[Assigned task]: All of the data is to be restated word for word.

^^^^
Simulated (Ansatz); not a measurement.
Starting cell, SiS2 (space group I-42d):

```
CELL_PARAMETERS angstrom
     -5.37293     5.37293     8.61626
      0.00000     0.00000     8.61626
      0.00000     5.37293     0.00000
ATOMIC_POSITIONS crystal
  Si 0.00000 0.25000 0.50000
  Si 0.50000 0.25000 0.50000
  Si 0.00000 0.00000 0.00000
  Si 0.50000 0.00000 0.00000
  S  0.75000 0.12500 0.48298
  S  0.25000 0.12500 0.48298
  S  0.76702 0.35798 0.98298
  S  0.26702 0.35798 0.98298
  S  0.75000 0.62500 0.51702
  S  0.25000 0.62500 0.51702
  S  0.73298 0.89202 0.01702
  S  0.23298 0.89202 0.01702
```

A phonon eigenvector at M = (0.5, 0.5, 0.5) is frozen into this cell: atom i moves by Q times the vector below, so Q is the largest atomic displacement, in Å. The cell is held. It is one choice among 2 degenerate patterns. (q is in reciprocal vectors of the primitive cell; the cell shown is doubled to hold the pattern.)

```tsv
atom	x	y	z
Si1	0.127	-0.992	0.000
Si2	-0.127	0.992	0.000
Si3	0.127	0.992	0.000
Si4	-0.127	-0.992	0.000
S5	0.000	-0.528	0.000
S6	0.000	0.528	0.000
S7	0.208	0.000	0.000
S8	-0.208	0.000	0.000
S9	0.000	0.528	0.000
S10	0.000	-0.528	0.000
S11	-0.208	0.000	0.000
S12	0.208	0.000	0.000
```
^^^^

[Worked solution]:
Simulated (Ansatz); not a measurement.
Starting cell, SiS2 (space group I-42d):

```
CELL_PARAMETERS angstrom
     -5.37293     5.37293     8.61626
      0.00000     0.00000     8.61626
      0.00000     5.37293     0.00000
ATOMIC_POSITIONS crystal
  Si 0.00000 0.25000 0.50000
  Si 0.50000 0.25000 0.50000
  Si 0.00000 0.00000 0.00000
  Si 0.50000 0.00000 0.00000
  S  0.75000 0.12500 0.48298
  S  0.25000 0.12500 0.48298
  S  0.76702 0.35798 0.98298
  S  0.26702 0.35798 0.98298
  S  0.75000 0.62500 0.51702
  S  0.25000 0.62500 0.51702
  S  0.73298 0.89202 0.01702
  S  0.23298 0.89202 0.01702
```

A phonon eigenvector at M = (0.5, 0.5, 0.5) is frozen into this cell: atom i moves by Q times the vector below, so Q is the largest atomic displacement, in Å. The cell is held. It is one choice among 2 degenerate patterns. (q is in reciprocal vectors of the primitive cell; the cell shown is doubled to hold the pattern.)

```tsv
atom	x	y	z
Si1	0.127	-0.992	0.000
Si2	-0.127	0.992	0.000
Si3	0.127	0.992	0.000
Si4	-0.127	-0.992	0.000
S5	0.000	-0.528	0.000
S6	0.000	0.528	0.000
S7	0.208	0.000	0.000
S8	-0.208	0.000	0.000
S9	0.000	0.528	0.000
S10	0.000	-0.528	0.000
S11	-0.208	0.000	0.000
S12	0.208	0.000	0.000
```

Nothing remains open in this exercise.